Information given =
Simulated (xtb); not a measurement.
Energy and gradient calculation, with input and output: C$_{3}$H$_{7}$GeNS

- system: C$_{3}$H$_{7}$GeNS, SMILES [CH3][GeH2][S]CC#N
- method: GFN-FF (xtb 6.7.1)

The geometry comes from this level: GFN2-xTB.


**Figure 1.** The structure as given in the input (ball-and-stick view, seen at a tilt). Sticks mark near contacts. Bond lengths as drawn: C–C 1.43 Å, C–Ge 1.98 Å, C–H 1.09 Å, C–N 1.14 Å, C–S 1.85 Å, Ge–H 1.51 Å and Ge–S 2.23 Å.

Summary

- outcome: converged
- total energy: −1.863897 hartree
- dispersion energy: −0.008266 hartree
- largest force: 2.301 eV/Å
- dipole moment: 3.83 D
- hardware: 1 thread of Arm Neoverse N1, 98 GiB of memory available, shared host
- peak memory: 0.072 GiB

Work task =
Once the listing above has been read, restate it exactly.

Answer box =
Simulated (xtb); not a measurement.
Energy and gradient calculation, with input and output: C$_{3}$H$_{7}$GeNS

- system: C$_{3}$H$_{7}$GeNS, SMILES [CH3][GeH2][S]CC#N
- method: GFN-FF (xtb 6.7.1)

The geometry comes from this level: GFN2-xTB.


**Figure 1.** The structure as given in the input (ball-and-stick view, seen at a tilt). Sticks mark near contacts. Bond lengths as drawn: C–C 1.43 Å, C–Ge 1.98 Å, C–H 1.09 Å, C–N 1.14 Å, C–S 1.85 Å, Ge–H 1.51 Å and Ge–S 2.23 Å.

Summary

- outcome: converged
- total energy: −1.863897 hartree
- dispersion energy: −0.008266 hartree
- largest force: 2.301 eV/Å
- dipole moment: 3.83 D
- hardware: 1 thread of Arm Neoverse N1, 98 GiB of memory available, shared host
- peak memory: 0.072 GiB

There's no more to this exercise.